Input data
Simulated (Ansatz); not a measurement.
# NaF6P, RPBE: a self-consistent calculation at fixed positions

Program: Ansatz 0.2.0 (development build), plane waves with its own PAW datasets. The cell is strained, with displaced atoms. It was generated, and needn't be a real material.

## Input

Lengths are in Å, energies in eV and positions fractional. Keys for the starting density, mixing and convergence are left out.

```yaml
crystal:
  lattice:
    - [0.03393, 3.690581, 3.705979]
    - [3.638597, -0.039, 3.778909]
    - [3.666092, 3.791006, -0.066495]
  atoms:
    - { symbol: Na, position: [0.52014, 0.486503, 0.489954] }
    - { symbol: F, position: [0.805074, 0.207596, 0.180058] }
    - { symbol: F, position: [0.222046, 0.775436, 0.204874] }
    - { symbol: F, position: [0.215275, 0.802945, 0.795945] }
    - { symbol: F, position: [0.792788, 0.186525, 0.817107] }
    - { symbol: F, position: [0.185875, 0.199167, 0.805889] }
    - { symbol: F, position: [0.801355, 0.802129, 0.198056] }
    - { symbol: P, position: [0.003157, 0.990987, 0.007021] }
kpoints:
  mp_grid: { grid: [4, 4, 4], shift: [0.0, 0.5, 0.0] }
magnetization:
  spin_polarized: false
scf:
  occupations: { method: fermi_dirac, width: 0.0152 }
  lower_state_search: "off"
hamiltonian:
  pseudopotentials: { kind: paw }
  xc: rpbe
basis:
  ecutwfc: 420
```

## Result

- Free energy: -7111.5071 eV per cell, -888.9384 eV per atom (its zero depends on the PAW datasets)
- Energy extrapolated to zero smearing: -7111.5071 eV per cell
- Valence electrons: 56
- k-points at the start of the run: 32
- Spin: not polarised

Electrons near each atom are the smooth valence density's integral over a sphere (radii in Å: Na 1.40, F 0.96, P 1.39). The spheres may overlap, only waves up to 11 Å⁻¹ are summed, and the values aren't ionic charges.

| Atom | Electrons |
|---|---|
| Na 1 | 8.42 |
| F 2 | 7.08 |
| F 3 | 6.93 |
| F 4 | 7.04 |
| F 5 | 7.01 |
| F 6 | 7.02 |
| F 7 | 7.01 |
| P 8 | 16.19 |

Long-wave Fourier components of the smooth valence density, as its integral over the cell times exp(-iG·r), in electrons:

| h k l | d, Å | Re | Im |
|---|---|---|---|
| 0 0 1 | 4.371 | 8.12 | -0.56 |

Work instruction
From the first line above through the line that contains "F 7 | 7.01 |", quote each line exactly. Output nothing more.

Exercise solution
Simulated (Ansatz); not a measurement.
# NaF6P, RPBE: a self-consistent calculation at fixed positions

Program: Ansatz 0.2.0 (development build), plane waves with its own PAW datasets. The cell is strained, with displaced atoms. It was generated, and needn't be a real material.

## Input

Lengths are in Å, energies in eV and positions fractional. Keys for the starting density, mixing and convergence are left out.

```yaml
crystal:
  lattice:
    - [0.03393, 3.690581, 3.705979]
    - [3.638597, -0.039, 3.778909]
    - [3.666092, 3.791006, -0.066495]
  atoms:
    - { symbol: Na, position: [0.52014, 0.486503, 0.489954] }
    - { symbol: F, position: [0.805074, 0.207596, 0.180058] }
    - { symbol: F, position: [0.222046, 0.775436, 0.204874] }
    - { symbol: F, position: [0.215275, 0.802945, 0.795945] }
    - { symbol: F, position: [0.792788, 0.186525, 0.817107] }
    - { symbol: F, position: [0.185875, 0.199167, 0.805889] }
    - { symbol: F, position: [0.801355, 0.802129, 0.198056] }
    - { symbol: P, position: [0.003157, 0.990987, 0.007021] }
kpoints:
  mp_grid: { grid: [4, 4, 4], shift: [0.0, 0.5, 0.0] }
magnetization:
  spin_polarized: false
scf:
  occupations: { method: fermi_dirac, width: 0.0152 }
  lower_state_search: "off"
hamiltonian:
  pseudopotentials: { kind: paw }
  xc: rpbe
basis:
  ecutwfc: 420
```

## Result

- Free energy: -7111.5071 eV per cell, -888.9384 eV per atom (its zero depends on the PAW datasets)
- Energy extrapolated to zero smearing: -7111.5071 eV per cell
- Valence electrons: 56
- k-points at the start of the run: 32
- Spin: not polarised

Electrons near each atom are the smooth valence density's integral over a sphere (radii in Å: Na 1.40, F 0.96, P 1.39). The spheres may overlap, only waves up to 11 Å⁻¹ are summed, and the values aren't ionic charges.

| Atom | Electrons |
|---|---|
| Na 1 | 8.42 |
| F 2 | 7.08 |
| F 3 | 6.93 |
| F 4 | 7.04 |
| F 5 | 7.01 |
| F 6 | 7.02 |
| F 7 | 7.01 |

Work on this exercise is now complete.